● **WORK INSTRUCTION**
Retype the data exactly, so that every line matches the original.

*** Block opens ***

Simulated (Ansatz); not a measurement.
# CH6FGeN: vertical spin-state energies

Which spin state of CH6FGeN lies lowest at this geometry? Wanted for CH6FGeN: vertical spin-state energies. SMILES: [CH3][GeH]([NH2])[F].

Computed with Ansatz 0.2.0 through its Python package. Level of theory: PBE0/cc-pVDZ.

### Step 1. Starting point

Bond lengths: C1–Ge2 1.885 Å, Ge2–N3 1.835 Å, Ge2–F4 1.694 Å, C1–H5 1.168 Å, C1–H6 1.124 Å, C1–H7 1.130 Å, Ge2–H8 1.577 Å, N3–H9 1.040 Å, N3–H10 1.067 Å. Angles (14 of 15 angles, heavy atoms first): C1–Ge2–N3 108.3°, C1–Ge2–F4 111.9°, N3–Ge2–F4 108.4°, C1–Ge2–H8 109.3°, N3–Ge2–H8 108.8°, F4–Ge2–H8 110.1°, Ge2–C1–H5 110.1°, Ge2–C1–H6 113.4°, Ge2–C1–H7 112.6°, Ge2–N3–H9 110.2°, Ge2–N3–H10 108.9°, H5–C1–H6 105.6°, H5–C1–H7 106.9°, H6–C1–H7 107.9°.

*** Block closes ***

● **ANSWER AREA**
Simulated (Ansatz); not a measurement.
# CH6FGeN: vertical spin-state energies

Which spin state of CH6FGeN lies lowest at this geometry? Wanted for CH6FGeN: vertical spin-state energies. SMILES: [CH3][GeH]([NH2])[F].

Computed with Ansatz 0.2.0 through its Python package. Level of theory: PBE0/cc-pVDZ.

### Step 1. Starting point

Bond lengths: C1–Ge2 1.885 Å, Ge2–N3 1.835 Å, Ge2–F4 1.694 Å, C1–H5 1.168 Å, C1–H6 1.124 Å, C1–H7 1.130 Å, Ge2–H8 1.577 Å, N3–H9 1.040 Å, N3–H10 1.067 Å. Angles (14 of 15 angles, heavy atoms first): C1–Ge2–N3 108.3°, C1–Ge2–F4 111.9°, N3–Ge2–F4 108.4°, C1–Ge2–H8 109.3°, N3–Ge2–H8 108.8°, F4–Ge2–H8 110.1°, Ge2–C1–H5 110.1°, Ge2–C1–H6 113.4°, Ge2–C1–H7 112.6°, Ge2–N3–H9 110.2°, Ge2–N3–H10 108.9°, H5–C1–H6 105.6°, H5–C1–H7 106.9°, H6–C1–H7 107.9°.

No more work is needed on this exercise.